Action item –
Print the records below exactly; all of them are needed.

==== Information given ====
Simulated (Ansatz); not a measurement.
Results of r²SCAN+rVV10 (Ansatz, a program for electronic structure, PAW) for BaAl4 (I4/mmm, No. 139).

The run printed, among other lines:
====

Solution –
Simulated (Ansatz); not a measurement.
Results of r²SCAN+rVV10 (Ansatz, a program for electronic structure, PAW) for BaAl4 (I4/mmm, No. 139).

The run printed, among other lines:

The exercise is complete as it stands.